========

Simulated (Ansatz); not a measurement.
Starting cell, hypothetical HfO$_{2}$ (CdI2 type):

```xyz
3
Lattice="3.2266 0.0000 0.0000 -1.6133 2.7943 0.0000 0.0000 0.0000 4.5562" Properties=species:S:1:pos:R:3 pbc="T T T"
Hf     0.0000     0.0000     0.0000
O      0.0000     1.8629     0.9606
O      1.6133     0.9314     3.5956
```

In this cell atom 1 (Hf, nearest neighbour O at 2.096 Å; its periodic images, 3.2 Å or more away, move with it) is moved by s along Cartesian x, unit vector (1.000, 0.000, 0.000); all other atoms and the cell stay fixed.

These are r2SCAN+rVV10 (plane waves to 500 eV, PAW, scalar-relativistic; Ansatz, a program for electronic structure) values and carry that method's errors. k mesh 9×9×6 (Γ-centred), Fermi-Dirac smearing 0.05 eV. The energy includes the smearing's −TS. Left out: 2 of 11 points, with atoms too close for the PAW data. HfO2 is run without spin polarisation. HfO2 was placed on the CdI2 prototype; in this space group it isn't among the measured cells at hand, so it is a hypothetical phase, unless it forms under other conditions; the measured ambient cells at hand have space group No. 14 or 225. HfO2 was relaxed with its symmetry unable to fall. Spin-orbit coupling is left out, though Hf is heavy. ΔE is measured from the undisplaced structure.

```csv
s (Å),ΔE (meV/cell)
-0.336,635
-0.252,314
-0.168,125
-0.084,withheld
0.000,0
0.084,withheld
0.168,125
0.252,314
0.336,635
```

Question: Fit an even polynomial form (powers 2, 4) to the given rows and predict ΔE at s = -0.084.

========

WORK REQUEST
For each record in the listing, output it again exactly.

ANSWER SECTION
Simulated (Ansatz); not a measurement.
Starting cell, hypothetical HfO$_{2}$ (CdI2 type):

```xyz
3
Lattice="3.2266 0.0000 0.0000 -1.6133 2.7943 0.0000 0.0000 0.0000 4.5562" Properties=species:S:1:pos:R:3 pbc="T T T"
Hf     0.0000     0.0000     0.0000
O      0.0000     1.8629     0.9606
O      1.6133     0.9314     3.5956
```

In this cell atom 1 (Hf, nearest neighbour O at 2.096 Å; its periodic images, 3.2 Å or more away, move with it) is moved by s along Cartesian x, unit vector (1.000, 0.000, 0.000); all other atoms and the cell stay fixed.

These are r2SCAN+rVV10 (plane waves to 500 eV, PAW, scalar-relativistic; Ansatz, a program for electronic structure) values and carry that method's errors. k mesh 9×9×6 (Γ-centred), Fermi-Dirac smearing 0.05 eV. The energy includes the smearing's −TS. Left out: 2 of 11 points, with atoms too close for the PAW data. HfO2 is run without spin polarisation. HfO2 was placed on the CdI2 prototype; in this space group it isn't among the measured cells at hand, so it is a hypothetical phase, unless it forms under other conditions; the measured ambient cells at hand have space group No. 14 or 225. HfO2 was relaxed with its symmetry unable to fall. Spin-orbit coupling is left out, though Hf is heavy. ΔE is measured from the undisplaced structure.

```csv
s (Å),ΔE (meV/cell)
-0.336,635
-0.252,314
-0.168,125
-0.084,withheld
0.000,0
0.084,withheld
0.168,125
0.252,314
0.336,635
```

Question: Fit an even polynomial form (powers 2, 4) to the given rows and predict ΔE at s = -0.084.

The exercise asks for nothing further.